_Data supplied_:
****

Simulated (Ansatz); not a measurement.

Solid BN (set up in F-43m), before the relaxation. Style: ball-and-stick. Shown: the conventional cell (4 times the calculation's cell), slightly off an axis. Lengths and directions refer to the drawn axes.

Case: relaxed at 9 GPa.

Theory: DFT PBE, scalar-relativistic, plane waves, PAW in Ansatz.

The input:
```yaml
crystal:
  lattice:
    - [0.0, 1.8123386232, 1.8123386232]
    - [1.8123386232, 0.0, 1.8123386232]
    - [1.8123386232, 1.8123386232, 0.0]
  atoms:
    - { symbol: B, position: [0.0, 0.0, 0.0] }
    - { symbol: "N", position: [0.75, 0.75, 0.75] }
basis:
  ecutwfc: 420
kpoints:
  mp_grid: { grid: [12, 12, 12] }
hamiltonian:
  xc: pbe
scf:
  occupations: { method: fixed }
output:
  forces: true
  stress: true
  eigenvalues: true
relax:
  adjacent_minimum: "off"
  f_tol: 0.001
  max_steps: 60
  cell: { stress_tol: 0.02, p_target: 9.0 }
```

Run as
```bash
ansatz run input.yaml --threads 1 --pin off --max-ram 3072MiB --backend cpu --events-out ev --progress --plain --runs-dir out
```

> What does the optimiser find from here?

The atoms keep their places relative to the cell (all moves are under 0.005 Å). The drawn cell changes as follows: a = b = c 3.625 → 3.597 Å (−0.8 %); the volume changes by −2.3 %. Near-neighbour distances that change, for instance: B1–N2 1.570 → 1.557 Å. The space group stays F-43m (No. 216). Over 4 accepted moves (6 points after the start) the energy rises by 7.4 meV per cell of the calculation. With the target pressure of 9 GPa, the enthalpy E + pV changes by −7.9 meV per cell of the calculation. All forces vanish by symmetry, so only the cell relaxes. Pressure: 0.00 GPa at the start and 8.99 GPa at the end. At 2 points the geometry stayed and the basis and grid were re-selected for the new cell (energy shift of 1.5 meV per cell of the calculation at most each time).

****

_Required action_: Take the first line of the material above as the start and the line that contains "find from here?" as the end. Output only that span, every line exactly as it stands.

_Your response_:
Simulated (Ansatz); not a measurement.

Solid BN (set up in F-43m), before the relaxation. Style: ball-and-stick. Shown: the conventional cell (4 times the calculation's cell), slightly off an axis. Lengths and directions refer to the drawn axes.

Case: relaxed at 9 GPa.

Theory: DFT PBE, scalar-relativistic, plane waves, PAW in Ansatz.

The input:
```yaml
crystal:
  lattice:
    - [0.0, 1.8123386232, 1.8123386232]
    - [1.8123386232, 0.0, 1.8123386232]
    - [1.8123386232, 1.8123386232, 0.0]
  atoms:
    - { symbol: B, position: [0.0, 0.0, 0.0] }
    - { symbol: "N", position: [0.75, 0.75, 0.75] }
basis:
  ecutwfc: 420
kpoints:
  mp_grid: { grid: [12, 12, 12] }
hamiltonian:
  xc: pbe
scf:
  occupations: { method: fixed }
output:
  forces: true
  stress: true
  eigenvalues: true
relax:
  adjacent_minimum: "off"
  f_tol: 0.001
  max_steps: 60
  cell: { stress_tol: 0.02, p_target: 9.0 }
```

Run as
```bash
ansatz run input.yaml --threads 1 --pin off --max-ram 3072MiB --backend cpu --events-out ev --progress --plain --runs-dir out
```

> What does the optimiser find from here?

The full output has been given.